RECORD SET Start Marker

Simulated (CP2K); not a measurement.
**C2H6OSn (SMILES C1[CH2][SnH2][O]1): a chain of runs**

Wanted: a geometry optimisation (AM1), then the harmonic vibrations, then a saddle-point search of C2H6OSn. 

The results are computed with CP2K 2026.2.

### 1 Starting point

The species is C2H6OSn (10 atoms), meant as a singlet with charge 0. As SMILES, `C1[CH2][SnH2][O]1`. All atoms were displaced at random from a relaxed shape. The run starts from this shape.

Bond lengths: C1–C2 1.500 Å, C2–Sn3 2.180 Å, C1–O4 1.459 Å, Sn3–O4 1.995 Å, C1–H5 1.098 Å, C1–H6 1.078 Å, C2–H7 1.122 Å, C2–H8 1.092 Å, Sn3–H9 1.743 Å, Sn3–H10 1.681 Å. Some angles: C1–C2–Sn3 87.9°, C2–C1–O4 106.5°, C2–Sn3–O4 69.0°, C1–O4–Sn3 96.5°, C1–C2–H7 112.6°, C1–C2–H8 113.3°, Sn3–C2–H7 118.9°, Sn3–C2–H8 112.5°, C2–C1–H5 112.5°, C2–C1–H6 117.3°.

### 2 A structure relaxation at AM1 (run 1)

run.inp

RECORD SET End Marker

## WORK REQUEST
Please give back exactly the lines of the listing above that run from the one containing "chain of runs**" through the one containing "### 1 Starting point", and only those.

## WRITTEN SOLUTION
**C2H6OSn (SMILES C1[CH2][SnH2][O]1): a chain of runs**

Wanted: a geometry optimisation (AM1), then the harmonic vibrations, then a saddle-point search of C2H6OSn. 

The results are computed with CP2K 2026.2.

### 1 Starting point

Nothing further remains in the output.